■ WORK ITEM: After repeating the line containing "Magnetic state: ferromagnetic, site", stop; until then, repeat each line of the listing below exactly, starting with the first.

--- --- ---
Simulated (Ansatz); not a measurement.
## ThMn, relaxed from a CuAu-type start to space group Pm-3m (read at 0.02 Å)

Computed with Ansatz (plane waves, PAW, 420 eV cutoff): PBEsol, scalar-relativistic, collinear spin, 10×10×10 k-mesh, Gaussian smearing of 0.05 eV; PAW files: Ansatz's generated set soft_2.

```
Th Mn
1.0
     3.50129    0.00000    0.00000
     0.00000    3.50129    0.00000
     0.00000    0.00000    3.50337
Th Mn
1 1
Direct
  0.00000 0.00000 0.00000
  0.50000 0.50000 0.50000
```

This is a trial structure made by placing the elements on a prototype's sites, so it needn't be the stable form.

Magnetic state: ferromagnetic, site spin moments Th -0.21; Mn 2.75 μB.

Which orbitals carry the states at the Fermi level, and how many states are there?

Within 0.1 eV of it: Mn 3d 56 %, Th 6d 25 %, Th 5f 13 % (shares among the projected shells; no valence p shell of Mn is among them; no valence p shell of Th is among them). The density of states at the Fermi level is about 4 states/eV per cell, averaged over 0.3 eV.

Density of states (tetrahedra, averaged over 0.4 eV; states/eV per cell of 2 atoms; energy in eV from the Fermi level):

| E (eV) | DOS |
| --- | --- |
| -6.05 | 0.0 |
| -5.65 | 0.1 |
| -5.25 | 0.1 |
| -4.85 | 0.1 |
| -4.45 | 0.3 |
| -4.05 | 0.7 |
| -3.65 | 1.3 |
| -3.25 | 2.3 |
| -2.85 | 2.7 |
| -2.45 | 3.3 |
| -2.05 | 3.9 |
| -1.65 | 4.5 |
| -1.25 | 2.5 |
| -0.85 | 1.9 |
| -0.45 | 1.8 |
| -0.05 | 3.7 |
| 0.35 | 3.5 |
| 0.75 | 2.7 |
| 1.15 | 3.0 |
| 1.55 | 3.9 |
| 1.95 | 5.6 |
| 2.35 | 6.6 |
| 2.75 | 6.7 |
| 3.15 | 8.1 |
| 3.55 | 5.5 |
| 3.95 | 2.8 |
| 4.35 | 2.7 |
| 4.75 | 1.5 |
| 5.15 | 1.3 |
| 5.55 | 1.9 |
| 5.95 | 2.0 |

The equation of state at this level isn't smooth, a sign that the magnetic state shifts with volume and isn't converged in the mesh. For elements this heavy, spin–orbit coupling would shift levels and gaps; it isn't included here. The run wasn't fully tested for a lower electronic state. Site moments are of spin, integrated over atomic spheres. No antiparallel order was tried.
--- --- ---

■ EXERCISE OUTPUT:
Simulated (Ansatz); not a measurement.
## ThMn, relaxed from a CuAu-type start to space group Pm-3m (read at 0.02 Å)

Computed with Ansatz (plane waves, PAW, 420 eV cutoff): PBEsol, scalar-relativistic, collinear spin, 10×10×10 k-mesh, Gaussian smearing of 0.05 eV; PAW files: Ansatz's generated set soft_2.

```
Th Mn
1.0
     3.50129    0.00000    0.00000
     0.00000    3.50129    0.00000
     0.00000    0.00000    3.50337
Th Mn
1 1
Direct
  0.00000 0.00000 0.00000
  0.50000 0.50000 0.50000
```

This is a trial structure made by placing the elements on a prototype's sites, so it needn't be the stable form.

Magnetic state: ferromagnetic, site spin moments Th -0.21; Mn 2.75 μB.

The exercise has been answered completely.